__TASK ITEM__: Exactly reproduce the data from its first line through the line with "Method: DFT PBEsol, scalar-relativistic, plane", leaving out every line after it.

__DATA RECORDS__:
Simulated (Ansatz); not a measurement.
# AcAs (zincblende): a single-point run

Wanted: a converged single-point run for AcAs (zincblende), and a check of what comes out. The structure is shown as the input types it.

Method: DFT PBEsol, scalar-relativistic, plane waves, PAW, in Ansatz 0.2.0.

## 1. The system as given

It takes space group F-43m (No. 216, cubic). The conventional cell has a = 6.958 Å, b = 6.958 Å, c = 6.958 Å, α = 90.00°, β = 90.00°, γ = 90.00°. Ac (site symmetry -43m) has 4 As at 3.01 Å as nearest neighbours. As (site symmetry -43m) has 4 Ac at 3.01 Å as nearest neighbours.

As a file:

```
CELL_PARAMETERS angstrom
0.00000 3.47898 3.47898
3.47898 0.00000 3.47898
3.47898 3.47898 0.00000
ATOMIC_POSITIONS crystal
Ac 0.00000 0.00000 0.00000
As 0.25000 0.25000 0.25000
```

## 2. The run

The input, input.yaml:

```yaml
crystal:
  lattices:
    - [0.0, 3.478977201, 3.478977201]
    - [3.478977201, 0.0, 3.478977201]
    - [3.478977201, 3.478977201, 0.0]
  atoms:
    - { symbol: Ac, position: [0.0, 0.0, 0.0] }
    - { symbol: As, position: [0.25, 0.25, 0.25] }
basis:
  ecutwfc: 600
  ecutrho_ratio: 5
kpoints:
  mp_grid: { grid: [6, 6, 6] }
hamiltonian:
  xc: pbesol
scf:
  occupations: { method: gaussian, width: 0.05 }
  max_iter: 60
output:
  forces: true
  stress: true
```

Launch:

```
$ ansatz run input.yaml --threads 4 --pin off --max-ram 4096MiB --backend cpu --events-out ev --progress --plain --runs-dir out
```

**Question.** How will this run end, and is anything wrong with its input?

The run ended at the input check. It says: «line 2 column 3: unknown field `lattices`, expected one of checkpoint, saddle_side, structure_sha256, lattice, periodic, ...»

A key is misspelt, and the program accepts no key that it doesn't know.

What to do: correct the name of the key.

__ANSWER AREA__:
Simulated (Ansatz); not a measurement.
# AcAs (zincblende): a single-point run

Wanted: a converged single-point run for AcAs (zincblende), and a check of what comes out. The structure is shown as the input types it.

Method: DFT PBEsol, scalar-relativistic, plane waves, PAW, in Ansatz 0.2.0.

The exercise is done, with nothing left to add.